[Entries provided — start]

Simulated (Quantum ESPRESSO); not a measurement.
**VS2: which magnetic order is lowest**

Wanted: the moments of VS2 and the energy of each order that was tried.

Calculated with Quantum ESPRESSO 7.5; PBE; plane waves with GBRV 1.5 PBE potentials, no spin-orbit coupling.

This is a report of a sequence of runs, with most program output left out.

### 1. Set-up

[Entries provided — finish]

Set every record down word for word, omitting none.

■ Response box ■
Simulated (Quantum ESPRESSO); not a measurement.
**VS2: which magnetic order is lowest**

Wanted: the moments of VS2 and the energy of each order that was tried.

Calculated with Quantum ESPRESSO 7.5; PBE; plane waves with GBRV 1.5 PBE potentials, no spin-orbit coupling.

This is a report of a sequence of runs, with most program output left out.

### 1. Set-up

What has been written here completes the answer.